Given records:

=-=-=-=-=

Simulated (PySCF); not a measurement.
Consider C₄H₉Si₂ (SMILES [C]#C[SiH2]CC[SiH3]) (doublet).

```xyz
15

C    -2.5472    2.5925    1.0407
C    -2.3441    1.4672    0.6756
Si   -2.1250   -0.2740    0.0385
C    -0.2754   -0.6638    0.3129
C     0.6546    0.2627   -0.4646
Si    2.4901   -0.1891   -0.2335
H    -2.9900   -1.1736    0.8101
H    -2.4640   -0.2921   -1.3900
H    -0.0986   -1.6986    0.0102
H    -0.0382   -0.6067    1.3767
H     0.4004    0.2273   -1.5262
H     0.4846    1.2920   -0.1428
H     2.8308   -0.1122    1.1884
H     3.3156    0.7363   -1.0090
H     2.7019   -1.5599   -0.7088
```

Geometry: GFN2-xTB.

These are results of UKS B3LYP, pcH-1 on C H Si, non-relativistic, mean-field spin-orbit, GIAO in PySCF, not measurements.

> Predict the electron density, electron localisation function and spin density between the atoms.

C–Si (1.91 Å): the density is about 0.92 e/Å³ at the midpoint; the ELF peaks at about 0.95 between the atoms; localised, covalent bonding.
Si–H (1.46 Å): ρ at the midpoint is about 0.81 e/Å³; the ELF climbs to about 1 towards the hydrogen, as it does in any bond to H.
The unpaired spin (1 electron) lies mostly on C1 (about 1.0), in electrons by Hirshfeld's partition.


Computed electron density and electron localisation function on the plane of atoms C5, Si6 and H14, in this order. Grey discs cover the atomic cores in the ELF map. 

=-=-=-=-=

Exercise: Above are the records; copy exactly the lines from the line with "Si–H (1.46 Å): ρ" through the line with "The unpaired spin", both included.

Written answer:
Si–H (1.46 Å): ρ at the midpoint is about 0.81 e/Å³; the ELF climbs to about 1 towards the hydrogen, as it does in any bond to H.
The unpaired spin (1 electron) lies mostly on C1 (about 1.0), in electrons by Hirshfeld's partition.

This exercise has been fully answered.